* [WORK TASK]: Each entry below is to be copied out exactly and in full.

===== DATA UNDER STUDY

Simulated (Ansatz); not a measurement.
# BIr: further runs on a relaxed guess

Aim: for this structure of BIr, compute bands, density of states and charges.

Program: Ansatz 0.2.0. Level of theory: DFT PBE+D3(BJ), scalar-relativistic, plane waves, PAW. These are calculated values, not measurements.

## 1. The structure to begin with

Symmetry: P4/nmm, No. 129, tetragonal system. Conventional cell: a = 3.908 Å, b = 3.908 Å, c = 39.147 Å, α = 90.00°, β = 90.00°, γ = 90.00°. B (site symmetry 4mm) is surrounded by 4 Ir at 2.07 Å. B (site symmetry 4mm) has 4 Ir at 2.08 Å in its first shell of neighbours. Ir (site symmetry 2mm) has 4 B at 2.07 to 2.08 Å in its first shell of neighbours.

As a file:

==========

* [EXERCISE OUTPUT]:
Simulated (Ansatz); not a measurement.
# BIr: further runs on a relaxed guess

Aim: for this structure of BIr, compute bands, density of states and charges.

Program: Ansatz 0.2.0. Level of theory: DFT PBE+D3(BJ), scalar-relativistic, plane waves, PAW. These are calculated values, not measurements.

## 1. The structure to begin with

Symmetry: P4/nmm, No. 129, tetragonal system. Conventional cell: a = 3.908 Å, b = 3.908 Å, c = 39.147 Å, α = 90.00°, β = 90.00°, γ = 90.00°. B (site symmetry 4mm) is surrounded by 4 Ir at 2.07 Å. B (site symmetry 4mm) has 4 Ir at 2.08 Å in its first shell of neighbours. Ir (site symmetry 2mm) has 4 B at 2.07 to 2.08 Å in its first shell of neighbours.

As a file:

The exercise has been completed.